- Extracted records -
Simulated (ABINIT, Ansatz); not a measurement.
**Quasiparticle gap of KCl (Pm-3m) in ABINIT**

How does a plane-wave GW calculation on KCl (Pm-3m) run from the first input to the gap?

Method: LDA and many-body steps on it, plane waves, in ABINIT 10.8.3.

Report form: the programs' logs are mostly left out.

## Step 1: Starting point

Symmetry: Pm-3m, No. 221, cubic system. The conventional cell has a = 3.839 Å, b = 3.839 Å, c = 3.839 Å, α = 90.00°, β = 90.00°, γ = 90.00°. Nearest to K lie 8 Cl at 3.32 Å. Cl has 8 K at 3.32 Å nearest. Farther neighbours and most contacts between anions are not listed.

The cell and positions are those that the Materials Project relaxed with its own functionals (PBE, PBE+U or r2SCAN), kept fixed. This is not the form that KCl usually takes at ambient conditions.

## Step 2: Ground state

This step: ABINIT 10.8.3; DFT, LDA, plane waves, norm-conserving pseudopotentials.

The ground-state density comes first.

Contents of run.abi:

- Work request -
The reply should consist solely of the lines above from the one that has "This step: ABINIT" through the one that has "The ground-state density comes first.", reproduced exactly.

- Response box -
This step: ABINIT 10.8.3; DFT, LDA, plane waves, norm-conserving pseudopotentials.

The ground-state density comes first.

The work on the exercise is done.